___ DATASET ENTRIES ___

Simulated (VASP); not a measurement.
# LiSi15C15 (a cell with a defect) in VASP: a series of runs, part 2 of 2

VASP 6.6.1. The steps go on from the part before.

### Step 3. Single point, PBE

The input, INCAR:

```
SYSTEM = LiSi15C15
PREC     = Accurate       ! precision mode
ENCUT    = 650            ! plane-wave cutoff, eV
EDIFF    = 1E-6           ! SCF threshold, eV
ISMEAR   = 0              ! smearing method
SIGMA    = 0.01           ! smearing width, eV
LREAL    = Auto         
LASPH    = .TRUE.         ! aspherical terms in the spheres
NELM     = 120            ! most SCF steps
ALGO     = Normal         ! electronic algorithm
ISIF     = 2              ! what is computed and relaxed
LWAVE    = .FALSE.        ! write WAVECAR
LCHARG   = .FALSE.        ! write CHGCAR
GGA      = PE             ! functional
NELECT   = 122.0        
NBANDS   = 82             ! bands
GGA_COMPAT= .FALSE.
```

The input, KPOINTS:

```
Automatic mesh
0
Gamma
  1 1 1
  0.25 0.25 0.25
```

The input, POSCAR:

___

EXERCISE:
Give back all the material, with each line exactly as it stands.

ANSWER BOX:
Simulated (VASP); not a measurement.
# LiSi15C15 (a cell with a defect) in VASP: a series of runs, part 2 of 2

VASP 6.6.1. The steps go on from the part before.

### Step 3. Single point, PBE

The input, INCAR:

```
SYSTEM = LiSi15C15
PREC     = Accurate       ! precision mode
ENCUT    = 650            ! plane-wave cutoff, eV
EDIFF    = 1E-6           ! SCF threshold, eV
ISMEAR   = 0              ! smearing method
SIGMA    = 0.01           ! smearing width, eV
LREAL    = Auto         
LASPH    = .TRUE.         ! aspherical terms in the spheres
NELM     = 120            ! most SCF steps
ALGO     = Normal         ! electronic algorithm
ISIF     = 2              ! what is computed and relaxed
LWAVE    = .FALSE.        ! write WAVECAR
LCHARG   = .FALSE.        ! write CHGCAR
GGA      = PE             ! functional
NELECT   = 122.0        
NBANDS   = 82             ! bands
GGA_COMPAT= .FALSE.
```

The input, KPOINTS:

```
Automatic mesh
0
Gamma
  1 1 1
  0.25 0.25 0.25
```

The input, POSCAR:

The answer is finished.